THE DATA:
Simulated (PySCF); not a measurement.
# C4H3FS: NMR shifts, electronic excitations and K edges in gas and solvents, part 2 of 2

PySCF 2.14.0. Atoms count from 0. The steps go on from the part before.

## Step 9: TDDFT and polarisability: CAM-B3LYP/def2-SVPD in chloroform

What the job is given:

TASK ITEM: Reproduce all the entries above. Match them exactly.

SOLUTION:
Simulated (PySCF); not a measurement.
# C4H3FS: NMR shifts, electronic excitations and K edges in gas and solvents, part 2 of 2

PySCF 2.14.0. Atoms count from 0. The steps go on from the part before.

## Step 9: TDDFT and polarisability: CAM-B3LYP/def2-SVPD in chloroform

What the job is given:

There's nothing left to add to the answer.